• **STUDY MATERIAL**:
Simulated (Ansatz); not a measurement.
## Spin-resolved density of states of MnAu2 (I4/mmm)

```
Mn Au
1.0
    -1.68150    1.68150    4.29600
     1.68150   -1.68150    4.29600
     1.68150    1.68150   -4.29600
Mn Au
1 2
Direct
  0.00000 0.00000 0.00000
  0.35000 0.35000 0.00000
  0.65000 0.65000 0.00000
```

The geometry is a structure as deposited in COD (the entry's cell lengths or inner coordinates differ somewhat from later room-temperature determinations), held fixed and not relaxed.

• **WORK TASK**: The material should be transcribed exactly, every line included.

• **YOUR SOLUTION**:
Simulated (Ansatz); not a measurement.
## Spin-resolved density of states of MnAu2 (I4/mmm)

```
Mn Au
1.0
    -1.68150    1.68150    4.29600
     1.68150   -1.68150    4.29600
     1.68150    1.68150   -4.29600
Mn Au
1 2
Direct
  0.00000 0.00000 0.00000
  0.35000 0.35000 0.00000
  0.65000 0.65000 0.00000
```

The geometry is a structure as deposited in COD (the entry's cell lengths or inner coordinates differ somewhat from later room-temperature determinations), held fixed and not relaxed.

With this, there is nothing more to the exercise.